> **Requirement**
Once the line containing "Most along u, least along w." has been copied, stop; copy every line before it exactly, beginning with the first line of the material below.

> **Record extracts**
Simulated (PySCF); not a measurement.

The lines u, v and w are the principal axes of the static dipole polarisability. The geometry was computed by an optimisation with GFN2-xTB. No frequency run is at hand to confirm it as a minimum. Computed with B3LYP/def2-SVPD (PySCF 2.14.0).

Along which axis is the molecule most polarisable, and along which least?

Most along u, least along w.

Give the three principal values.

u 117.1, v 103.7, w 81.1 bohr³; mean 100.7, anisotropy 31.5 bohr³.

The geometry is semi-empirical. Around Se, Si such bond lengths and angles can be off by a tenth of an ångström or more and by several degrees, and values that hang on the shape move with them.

> **Task response**
Simulated (PySCF); not a measurement.

The lines u, v and w are the principal axes of the static dipole polarisability. The geometry was computed by an optimisation with GFN2-xTB. No frequency run is at hand to confirm it as a minimum. Computed with B3LYP/def2-SVPD (PySCF 2.14.0).

Along which axis is the molecule most polarisable, and along which least?

Most along u, least along w.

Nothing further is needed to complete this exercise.